Available data section start
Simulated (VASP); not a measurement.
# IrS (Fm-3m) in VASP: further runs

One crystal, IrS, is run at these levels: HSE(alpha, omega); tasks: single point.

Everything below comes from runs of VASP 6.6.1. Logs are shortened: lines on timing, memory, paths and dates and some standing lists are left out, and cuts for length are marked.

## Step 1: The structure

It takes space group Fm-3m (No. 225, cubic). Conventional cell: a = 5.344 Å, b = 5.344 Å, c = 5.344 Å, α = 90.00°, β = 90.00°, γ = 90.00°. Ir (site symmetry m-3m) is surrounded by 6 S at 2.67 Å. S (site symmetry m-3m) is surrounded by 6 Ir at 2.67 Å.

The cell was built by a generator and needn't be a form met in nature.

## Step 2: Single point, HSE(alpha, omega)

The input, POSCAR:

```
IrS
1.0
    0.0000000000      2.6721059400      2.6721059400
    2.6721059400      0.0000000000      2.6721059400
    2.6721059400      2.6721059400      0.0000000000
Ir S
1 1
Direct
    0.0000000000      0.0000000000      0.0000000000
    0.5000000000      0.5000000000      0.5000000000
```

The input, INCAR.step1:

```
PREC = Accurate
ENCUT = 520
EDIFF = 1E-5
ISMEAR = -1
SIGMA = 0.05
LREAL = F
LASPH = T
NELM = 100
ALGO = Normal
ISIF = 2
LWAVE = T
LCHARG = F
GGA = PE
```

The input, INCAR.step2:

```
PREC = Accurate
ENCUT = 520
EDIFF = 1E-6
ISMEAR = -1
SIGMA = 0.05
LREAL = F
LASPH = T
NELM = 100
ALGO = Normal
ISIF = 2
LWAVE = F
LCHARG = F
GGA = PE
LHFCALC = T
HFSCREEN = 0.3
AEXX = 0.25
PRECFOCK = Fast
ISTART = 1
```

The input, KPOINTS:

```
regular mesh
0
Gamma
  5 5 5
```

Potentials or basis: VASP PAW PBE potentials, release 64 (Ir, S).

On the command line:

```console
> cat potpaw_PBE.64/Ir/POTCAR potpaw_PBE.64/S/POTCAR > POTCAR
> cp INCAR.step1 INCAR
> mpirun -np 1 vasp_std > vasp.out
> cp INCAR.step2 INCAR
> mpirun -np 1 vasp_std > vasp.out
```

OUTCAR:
Available data section end

■ **Requirement**
Begin at the first line of the material and transcribe each line exactly. End with the line containing "## Step 1: The structure", and give nothing else.

■ **Written solution**
Simulated (VASP); not a measurement.
# IrS (Fm-3m) in VASP: further runs

One crystal, IrS, is run at these levels: HSE(alpha, omega); tasks: single point.

Everything below comes from runs of VASP 6.6.1. Logs are shortened: lines on timing, memory, paths and dates and some standing lists are left out, and cuts for length are marked.

## Step 1: The structure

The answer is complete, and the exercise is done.